##### Source information

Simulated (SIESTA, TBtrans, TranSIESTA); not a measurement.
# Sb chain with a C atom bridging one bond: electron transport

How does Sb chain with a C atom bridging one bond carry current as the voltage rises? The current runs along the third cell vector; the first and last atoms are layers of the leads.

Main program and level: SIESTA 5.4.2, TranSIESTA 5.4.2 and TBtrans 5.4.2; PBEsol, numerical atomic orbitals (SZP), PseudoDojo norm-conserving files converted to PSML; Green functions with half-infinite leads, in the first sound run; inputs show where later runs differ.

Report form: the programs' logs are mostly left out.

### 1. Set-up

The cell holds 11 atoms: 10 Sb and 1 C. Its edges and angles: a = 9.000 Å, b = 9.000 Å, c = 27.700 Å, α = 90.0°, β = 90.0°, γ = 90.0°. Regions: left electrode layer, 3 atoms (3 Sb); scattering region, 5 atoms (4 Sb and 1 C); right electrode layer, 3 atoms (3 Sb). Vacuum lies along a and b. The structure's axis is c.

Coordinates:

##########

Work item: From the records above, copy out the line with "Report form: the", the line with "The cell holds", and every line between them, word for word.

Response area:
Report form: the programs' logs are mostly left out.

### 1. Set-up

The cell holds 11 atoms: 10 Sb and 1 C. Its edges and angles: a = 9.000 Å, b = 9.000 Å, c = 27.700 Å, α = 90.0°, β = 90.0°, γ = 90.0°. Regions: left electrode layer, 3 atoms (3 Sb); scattering region, 5 atoms (4 Sb and 1 C); right electrode layer, 3 atoms (3 Sb). Vacuum lies along a and b. The structure's axis is c.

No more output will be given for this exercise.